Activity:
Please set the lines down again exactly, from the top of the entries through the line that contains "Wanted: the moments".

== Segment start ==

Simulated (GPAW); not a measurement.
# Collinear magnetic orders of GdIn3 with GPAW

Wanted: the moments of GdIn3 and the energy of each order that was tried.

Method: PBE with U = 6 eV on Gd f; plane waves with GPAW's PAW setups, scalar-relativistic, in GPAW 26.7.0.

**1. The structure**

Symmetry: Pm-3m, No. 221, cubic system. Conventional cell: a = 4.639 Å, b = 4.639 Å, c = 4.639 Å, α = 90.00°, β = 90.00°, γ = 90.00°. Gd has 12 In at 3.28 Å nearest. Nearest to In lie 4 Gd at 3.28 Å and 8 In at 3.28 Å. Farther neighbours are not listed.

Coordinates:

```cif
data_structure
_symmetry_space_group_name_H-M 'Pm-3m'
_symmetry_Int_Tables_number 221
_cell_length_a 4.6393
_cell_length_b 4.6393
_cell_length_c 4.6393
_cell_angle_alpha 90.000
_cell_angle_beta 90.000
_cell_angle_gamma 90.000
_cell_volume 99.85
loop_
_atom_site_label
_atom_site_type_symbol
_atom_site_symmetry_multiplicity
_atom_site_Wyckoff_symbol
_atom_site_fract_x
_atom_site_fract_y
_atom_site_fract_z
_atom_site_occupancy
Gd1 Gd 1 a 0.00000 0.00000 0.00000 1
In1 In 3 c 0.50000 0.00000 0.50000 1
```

== Segment end ==

Worked solution:
Simulated (GPAW); not a measurement.
# Collinear magnetic orders of GdIn3 with GPAW

Wanted: the moments of GdIn3 and the energy of each order that was tried.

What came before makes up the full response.